-- LISTED RECORDS follows --
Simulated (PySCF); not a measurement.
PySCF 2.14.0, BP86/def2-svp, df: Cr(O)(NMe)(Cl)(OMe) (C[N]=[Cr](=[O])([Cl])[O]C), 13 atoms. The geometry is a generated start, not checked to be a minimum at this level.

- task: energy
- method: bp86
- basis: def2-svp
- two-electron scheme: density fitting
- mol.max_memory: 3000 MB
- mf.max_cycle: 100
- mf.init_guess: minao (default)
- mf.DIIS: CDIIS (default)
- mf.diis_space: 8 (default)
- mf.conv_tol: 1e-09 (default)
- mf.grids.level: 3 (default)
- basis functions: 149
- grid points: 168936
-- LISTED RECORDS concluded --

*ASSIGNED TASK*. Could you retype each record exactly as it appears?

*SOLUTION*.
Simulated (PySCF); not a measurement.
PySCF 2.14.0, BP86/def2-svp, df: Cr(O)(NMe)(Cl)(OMe) (C[N]=[Cr](=[O])([Cl])[O]C), 13 atoms. The geometry is a generated start, not checked to be a minimum at this level.

- task: energy
- method: bp86
- basis: def2-svp
- two-electron scheme: density fitting
- mol.max_memory: 3000 MB
- mf.max_cycle: 100
- mf.init_guess: minao (default)
- mf.DIIS: CDIIS (default)
- mf.diis_space: 8 (default)
- mf.conv_tol: 1e-09 (default)
- mf.grids.level: 3 (default)
- basis functions: 149
- grid points: 168936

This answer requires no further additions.